◆ REQUIRED ACTION ◆
Word for word, reproduce the data that follows.

◆ DATA PROVIDED ◆
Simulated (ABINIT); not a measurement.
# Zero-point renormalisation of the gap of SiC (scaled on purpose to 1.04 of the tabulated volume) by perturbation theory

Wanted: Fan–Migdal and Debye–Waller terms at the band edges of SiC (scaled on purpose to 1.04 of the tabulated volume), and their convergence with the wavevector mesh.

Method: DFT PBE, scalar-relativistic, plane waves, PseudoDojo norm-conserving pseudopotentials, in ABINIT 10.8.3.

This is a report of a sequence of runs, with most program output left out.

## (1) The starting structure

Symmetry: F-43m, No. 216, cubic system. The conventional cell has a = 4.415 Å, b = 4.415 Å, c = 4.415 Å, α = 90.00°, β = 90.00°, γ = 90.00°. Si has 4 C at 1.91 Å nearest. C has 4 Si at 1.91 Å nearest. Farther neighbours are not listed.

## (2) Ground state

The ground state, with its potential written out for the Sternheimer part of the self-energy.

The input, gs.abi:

◆ RESULT ◆
Simulated (ABINIT); not a measurement.
# Zero-point renormalisation of the gap of SiC (scaled on purpose to 1.04 of the tabulated volume) by perturbation theory

Wanted: Fan–Migdal and Debye–Waller terms at the band edges of SiC (scaled on purpose to 1.04 of the tabulated volume), and their convergence with the wavevector mesh.

Method: DFT PBE, scalar-relativistic, plane waves, PseudoDojo norm-conserving pseudopotentials, in ABINIT 10.8.3.

This is a report of a sequence of runs, with most program output left out.

## (1) The starting structure

Symmetry: F-43m, No. 216, cubic system. The conventional cell has a = 4.415 Å, b = 4.415 Å, c = 4.415 Å, α = 90.00°, β = 90.00°, γ = 90.00°. Si has 4 C at 1.91 Å nearest. C has 4 Si at 1.91 Å nearest. Farther neighbours are not listed.

## (2) Ground state

The ground state, with its potential written out for the Sternheimer part of the self-energy.

The input, gs.abi:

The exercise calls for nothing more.